# [Task item]
Working from the entries below, give again each line from the first through the one containing "# triplet AlH3, step by step", exactly and with nothing else.

────────────────────
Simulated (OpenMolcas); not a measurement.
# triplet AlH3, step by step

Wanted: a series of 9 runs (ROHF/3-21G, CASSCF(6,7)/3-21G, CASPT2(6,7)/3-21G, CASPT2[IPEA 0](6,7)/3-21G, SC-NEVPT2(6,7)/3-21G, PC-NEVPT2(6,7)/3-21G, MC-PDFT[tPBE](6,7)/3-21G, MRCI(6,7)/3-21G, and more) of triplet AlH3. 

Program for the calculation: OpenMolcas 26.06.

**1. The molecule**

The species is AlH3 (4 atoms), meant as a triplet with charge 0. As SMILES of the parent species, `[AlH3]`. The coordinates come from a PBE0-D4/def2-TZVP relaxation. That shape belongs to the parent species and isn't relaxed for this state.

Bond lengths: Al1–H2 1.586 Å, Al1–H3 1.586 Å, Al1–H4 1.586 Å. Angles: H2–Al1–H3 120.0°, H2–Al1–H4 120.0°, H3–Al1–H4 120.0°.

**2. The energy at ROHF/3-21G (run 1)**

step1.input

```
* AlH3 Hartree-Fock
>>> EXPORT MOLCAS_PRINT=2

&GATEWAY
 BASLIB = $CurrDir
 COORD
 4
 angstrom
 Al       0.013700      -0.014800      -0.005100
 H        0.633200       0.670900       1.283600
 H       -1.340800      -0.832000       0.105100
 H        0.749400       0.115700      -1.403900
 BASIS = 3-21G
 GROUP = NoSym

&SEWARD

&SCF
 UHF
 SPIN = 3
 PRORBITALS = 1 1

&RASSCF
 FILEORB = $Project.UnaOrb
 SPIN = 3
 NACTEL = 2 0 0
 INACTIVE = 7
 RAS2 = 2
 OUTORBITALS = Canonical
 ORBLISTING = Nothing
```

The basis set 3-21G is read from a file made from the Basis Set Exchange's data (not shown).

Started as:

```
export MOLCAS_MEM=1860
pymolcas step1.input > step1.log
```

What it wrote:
────────────────────

# [Expected answer]
Simulated (OpenMolcas); not a measurement.
# triplet AlH3, step by step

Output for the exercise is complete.